**Source information:**
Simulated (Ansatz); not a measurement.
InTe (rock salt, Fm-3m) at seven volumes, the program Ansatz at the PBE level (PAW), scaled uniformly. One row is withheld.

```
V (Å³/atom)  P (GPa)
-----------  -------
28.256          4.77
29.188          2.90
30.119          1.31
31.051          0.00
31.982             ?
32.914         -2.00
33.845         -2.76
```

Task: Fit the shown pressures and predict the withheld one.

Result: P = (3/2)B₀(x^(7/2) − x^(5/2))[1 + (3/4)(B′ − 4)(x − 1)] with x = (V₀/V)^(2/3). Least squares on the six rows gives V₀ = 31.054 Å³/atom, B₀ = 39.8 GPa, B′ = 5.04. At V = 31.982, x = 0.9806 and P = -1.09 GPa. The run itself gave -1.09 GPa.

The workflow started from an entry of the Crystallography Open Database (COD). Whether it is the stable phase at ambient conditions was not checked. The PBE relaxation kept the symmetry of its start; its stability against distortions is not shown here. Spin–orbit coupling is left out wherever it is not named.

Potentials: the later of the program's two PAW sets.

**Required action:** In the listing above, start at the line with "Result: P = (3/2)B₀(x^(7/2)", go on through the line with "The workflow started", and copy each of those lines exactly; leave out all the rest.

**Answer section:**
Result: P = (3/2)B₀(x^(7/2) − x^(5/2))[1 + (3/4)(B′ − 4)(x − 1)] with x = (V₀/V)^(2/3). Least squares on the six rows gives V₀ = 31.054 Å³/atom, B₀ = 39.8 GPa, B′ = 5.04. At V = 31.982, x = 0.9806 and P = -1.09 GPa. The run itself gave -1.09 GPa.

The workflow started from an entry of the Crystallography Open Database (COD). Whether it is the stable phase at ambient conditions was not checked. The PBE relaxation kept the symmetry of its start; its stability against distortions is not shown here. Spin–orbit coupling is left out wherever it is not named.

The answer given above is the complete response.